= Beginning of Section =

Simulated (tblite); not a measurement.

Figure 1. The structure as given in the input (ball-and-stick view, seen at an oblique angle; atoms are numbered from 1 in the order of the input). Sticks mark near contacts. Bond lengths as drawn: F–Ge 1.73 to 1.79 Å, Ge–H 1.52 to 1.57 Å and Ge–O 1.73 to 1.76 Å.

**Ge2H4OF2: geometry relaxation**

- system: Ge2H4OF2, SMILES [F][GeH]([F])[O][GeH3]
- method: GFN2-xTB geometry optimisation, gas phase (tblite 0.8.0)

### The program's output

= End of Section =

-- WORK INSTRUCTION --
Output the whole listing word for word.

-- YOUR SOLUTION --
Simulated (tblite); not a measurement.

Figure 1. The structure as given in the input (ball-and-stick view, seen at an oblique angle; atoms are numbered from 1 in the order of the input). Sticks mark near contacts. Bond lengths as drawn: F–Ge 1.73 to 1.79 Å, Ge–H 1.52 to 1.57 Å and Ge–O 1.73 to 1.76 Å.

**Ge2H4OF2: geometry relaxation**

- system: Ge2H4OF2, SMILES [F][GeH]([F])[O][GeH3]
- method: GFN2-xTB geometry optimisation, gas phase (tblite 0.8.0)

### The program's output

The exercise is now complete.